▶ Work item
Take the entries below and print only the lines from the one with "(GPa) | -0.1 |" through the one with "Solution. gap on", exactly as they stand, both ends included.

*** Listed records ***

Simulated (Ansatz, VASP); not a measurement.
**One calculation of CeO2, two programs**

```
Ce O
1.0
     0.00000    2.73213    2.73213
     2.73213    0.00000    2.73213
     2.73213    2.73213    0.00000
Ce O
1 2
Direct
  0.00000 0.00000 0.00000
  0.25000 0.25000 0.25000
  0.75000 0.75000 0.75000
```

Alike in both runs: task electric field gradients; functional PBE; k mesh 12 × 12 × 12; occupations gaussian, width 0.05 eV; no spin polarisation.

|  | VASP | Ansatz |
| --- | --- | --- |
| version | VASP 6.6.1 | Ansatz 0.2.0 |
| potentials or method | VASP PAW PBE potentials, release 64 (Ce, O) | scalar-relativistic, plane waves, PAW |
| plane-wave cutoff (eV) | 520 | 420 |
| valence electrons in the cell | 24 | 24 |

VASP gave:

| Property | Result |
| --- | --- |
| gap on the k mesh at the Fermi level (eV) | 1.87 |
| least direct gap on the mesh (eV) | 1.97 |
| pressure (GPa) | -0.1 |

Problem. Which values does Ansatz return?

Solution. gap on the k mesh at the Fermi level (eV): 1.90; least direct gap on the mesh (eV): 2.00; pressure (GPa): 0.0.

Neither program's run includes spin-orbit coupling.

***

▶ Answer section
| pressure (GPa) | -0.1 |

Problem. Which values does Ansatz return?

Solution. gap on the k mesh at the Fermi level (eV): 1.90; least direct gap on the mesh (eV): 2.00; pressure (GPa): 0.0.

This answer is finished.